● **Work request**
Once you have read the data below, set it all down again exactly.

● **Exercise data**
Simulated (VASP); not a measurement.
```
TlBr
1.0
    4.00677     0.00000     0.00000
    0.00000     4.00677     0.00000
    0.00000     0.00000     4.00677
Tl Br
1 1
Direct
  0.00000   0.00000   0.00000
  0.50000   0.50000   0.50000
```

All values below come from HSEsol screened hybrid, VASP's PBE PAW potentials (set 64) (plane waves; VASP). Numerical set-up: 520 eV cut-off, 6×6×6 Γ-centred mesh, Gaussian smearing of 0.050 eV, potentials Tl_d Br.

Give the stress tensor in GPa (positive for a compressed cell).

● **Written answer**
Simulated (VASP); not a measurement.
```
TlBr
1.0
    4.00677     0.00000     0.00000
    0.00000     4.00677     0.00000
    0.00000     0.00000     4.00677
Tl Br
1 1
Direct
  0.00000   0.00000   0.00000
  0.50000   0.50000   0.50000
```

All values below come from HSEsol screened hybrid, VASP's PBE PAW potentials (set 64) (plane waves; VASP). Numerical set-up: 520 eV cut-off, 6×6×6 Γ-centred mesh, Gaussian smearing of 0.050 eV, potentials Tl_d Br.

Give the stress tensor in GPa (positive for a compressed cell).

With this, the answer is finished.